- [REQUIREMENT] Return the entries exactly as they appear.

═════ EXTRACTED INFORMATION ═════
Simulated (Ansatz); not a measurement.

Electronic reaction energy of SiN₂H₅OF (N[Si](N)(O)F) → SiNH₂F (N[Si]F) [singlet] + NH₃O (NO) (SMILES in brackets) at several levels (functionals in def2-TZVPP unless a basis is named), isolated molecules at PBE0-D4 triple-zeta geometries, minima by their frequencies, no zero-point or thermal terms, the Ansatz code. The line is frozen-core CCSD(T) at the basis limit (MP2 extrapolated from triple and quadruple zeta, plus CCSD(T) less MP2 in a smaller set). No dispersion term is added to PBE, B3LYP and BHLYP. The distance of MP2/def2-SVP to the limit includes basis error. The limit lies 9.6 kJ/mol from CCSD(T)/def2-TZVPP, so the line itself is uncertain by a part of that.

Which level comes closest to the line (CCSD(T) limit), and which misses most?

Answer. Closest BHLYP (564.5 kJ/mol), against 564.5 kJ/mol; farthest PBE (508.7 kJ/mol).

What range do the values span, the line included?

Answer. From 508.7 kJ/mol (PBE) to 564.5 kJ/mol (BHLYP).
═════

- [YOUR SOLUTION]
Simulated (Ansatz); not a measurement.

Electronic reaction energy of SiN₂H₅OF (N[Si](N)(O)F) → SiNH₂F (N[Si]F) [singlet] + NH₃O (NO) (SMILES in brackets) at several levels (functionals in def2-TZVPP unless a basis is named), isolated molecules at PBE0-D4 triple-zeta geometries, minima by their frequencies, no zero-point or thermal terms, the Ansatz code. The line is frozen-core CCSD(T) at the basis limit (MP2 extrapolated from triple and quadruple zeta, plus CCSD(T) less MP2 in a smaller set). No dispersion term is added to PBE, B3LYP and BHLYP. The distance of MP2/def2-SVP to the limit includes basis error. The limit lies 9.6 kJ/mol from CCSD(T)/def2-TZVPP, so the line itself is uncertain by a part of that.

Which level comes closest to the line (CCSD(T) limit), and which misses most?

Answer. Closest BHLYP (564.5 kJ/mol), against 564.5 kJ/mol; farthest PBE (508.7 kJ/mol).

What range do the values span, the line included?

Answer. From 508.7 kJ/mol (PBE) to 564.5 kJ/mol (BHLYP).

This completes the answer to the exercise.